When the line containing "Changes of ΔE" is found in the data below, copy it and each line after it through the line containing "point | change |", exactly and with no others.

----------

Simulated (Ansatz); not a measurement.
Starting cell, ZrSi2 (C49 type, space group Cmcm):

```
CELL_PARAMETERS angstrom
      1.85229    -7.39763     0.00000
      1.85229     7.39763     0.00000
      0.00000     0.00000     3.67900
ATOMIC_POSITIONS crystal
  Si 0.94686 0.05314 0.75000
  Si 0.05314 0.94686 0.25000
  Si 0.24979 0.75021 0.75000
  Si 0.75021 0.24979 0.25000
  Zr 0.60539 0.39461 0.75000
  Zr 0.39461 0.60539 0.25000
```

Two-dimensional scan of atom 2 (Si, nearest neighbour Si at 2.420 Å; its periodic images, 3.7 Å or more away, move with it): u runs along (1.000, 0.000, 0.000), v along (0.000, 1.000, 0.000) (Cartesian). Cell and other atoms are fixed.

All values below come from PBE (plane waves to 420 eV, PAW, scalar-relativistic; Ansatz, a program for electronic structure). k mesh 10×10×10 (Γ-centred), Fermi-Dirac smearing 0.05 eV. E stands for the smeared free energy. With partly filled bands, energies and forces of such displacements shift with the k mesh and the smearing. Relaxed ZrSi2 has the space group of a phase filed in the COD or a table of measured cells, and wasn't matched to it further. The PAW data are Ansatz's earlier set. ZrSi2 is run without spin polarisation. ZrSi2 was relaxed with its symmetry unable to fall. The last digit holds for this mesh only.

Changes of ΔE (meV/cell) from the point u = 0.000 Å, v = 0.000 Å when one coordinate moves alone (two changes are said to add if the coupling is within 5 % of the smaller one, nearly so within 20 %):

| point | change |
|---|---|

----------

Written solution →
Changes of ΔE (meV/cell) from the point u = 0.000 Å, v = 0.000 Å when one coordinate moves alone (two changes are said to add if the coupling is within 5 % of the smaller one, nearly so within 20 %):

| point | change |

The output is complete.